┌─ DATA SECTION

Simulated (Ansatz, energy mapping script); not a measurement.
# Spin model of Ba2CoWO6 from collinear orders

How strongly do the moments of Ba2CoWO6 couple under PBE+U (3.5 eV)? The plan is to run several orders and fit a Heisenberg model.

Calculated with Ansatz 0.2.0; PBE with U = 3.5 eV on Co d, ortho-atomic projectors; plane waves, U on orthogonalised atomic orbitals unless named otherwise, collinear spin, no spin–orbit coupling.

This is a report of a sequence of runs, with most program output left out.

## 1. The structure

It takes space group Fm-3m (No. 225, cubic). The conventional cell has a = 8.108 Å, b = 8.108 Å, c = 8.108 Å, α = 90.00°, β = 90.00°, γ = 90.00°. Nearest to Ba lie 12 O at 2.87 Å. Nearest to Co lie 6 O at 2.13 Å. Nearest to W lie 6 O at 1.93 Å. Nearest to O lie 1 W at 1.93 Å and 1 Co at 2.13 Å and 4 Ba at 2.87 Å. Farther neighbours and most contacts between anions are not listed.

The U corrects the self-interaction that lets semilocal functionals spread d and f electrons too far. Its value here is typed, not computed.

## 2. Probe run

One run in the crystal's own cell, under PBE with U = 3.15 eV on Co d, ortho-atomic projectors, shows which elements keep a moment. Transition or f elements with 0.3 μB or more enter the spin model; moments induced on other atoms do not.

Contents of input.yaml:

└─

ASSIGNMENT =
What you give back should be exactly the lines of the data above from the line with "The U corrects" through the line with "One run in the", both of those included, and nothing more.

WRITTEN RESPONSE =
The U corrects the self-interaction that lets semilocal functionals spread d and f electrons too far. Its value here is typed, not computed.

## 2. Probe run

One run in the crystal's own cell, under PBE with U = 3.15 eV on Co d, ortho-atomic projectors, shows which elements keep a moment. Transition or f elements with 0.3 μB or more enter the spin model; moments induced on other atoms do not.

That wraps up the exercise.